□ □ □
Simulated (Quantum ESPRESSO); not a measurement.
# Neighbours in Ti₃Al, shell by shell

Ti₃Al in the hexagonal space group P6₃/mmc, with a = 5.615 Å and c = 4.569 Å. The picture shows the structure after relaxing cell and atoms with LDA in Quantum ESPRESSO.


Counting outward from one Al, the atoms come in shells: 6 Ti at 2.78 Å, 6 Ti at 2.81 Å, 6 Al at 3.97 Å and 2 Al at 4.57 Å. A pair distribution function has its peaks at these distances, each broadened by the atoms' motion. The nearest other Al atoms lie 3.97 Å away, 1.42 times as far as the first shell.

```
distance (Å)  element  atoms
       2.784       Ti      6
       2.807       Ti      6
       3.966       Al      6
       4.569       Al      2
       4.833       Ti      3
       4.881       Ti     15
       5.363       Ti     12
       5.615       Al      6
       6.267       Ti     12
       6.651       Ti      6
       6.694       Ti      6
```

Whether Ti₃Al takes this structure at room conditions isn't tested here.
□ □ □

Find the line with "# Neighbours in Ti₃Al, shell by shell" in the entries above. Retype it and each line after it, exactly, through the line with "Ti₃Al in the", and stop there.

▶ [Answer area]:
# Neighbours in Ti₃Al, shell by shell

Ti₃Al in the hexagonal space group P6₃/mmc, with a = 5.615 Å and c = 4.569 Å. The picture shows the structure after relaxing cell and atoms with LDA in Quantum ESPRESSO.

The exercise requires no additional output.